#### DATASET CONTENT
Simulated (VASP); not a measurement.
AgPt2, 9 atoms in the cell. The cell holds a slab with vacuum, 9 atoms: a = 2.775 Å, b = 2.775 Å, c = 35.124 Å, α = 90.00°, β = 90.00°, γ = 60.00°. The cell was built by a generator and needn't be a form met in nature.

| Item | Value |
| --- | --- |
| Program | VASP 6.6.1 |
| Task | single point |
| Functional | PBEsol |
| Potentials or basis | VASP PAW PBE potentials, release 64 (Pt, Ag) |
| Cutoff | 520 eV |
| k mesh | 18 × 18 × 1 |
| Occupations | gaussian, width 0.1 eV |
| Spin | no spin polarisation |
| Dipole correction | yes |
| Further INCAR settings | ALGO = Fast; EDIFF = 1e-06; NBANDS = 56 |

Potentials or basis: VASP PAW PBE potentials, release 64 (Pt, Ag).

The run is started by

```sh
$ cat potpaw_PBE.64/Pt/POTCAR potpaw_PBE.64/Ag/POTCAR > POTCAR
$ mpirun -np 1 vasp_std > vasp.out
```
########

ACTION ITEM:
Each line of the data must be written out exactly as it appears.

TASK SOLUTION:
Simulated (VASP); not a measurement.
AgPt2, 9 atoms in the cell. The cell holds a slab with vacuum, 9 atoms: a = 2.775 Å, b = 2.775 Å, c = 35.124 Å, α = 90.00°, β = 90.00°, γ = 60.00°. The cell was built by a generator and needn't be a form met in nature.

| Item | Value |
| --- | --- |
| Program | VASP 6.6.1 |
| Task | single point |
| Functional | PBEsol |
| Potentials or basis | VASP PAW PBE potentials, release 64 (Pt, Ag) |
| Cutoff | 520 eV |
| k mesh | 18 × 18 × 1 |
| Occupations | gaussian, width 0.1 eV |
| Spin | no spin polarisation |
| Dipole correction | yes |
| Further INCAR settings | ALGO = Fast; EDIFF = 1e-06; NBANDS = 56 |

Potentials or basis: VASP PAW PBE potentials, release 64 (Pt, Ag).

The run is started by

```sh
$ cat potpaw_PBE.64/Pt/POTCAR potpaw_PBE.64/Ag/POTCAR > POTCAR
$ mpirun -np 1 vasp_std > vasp.out
```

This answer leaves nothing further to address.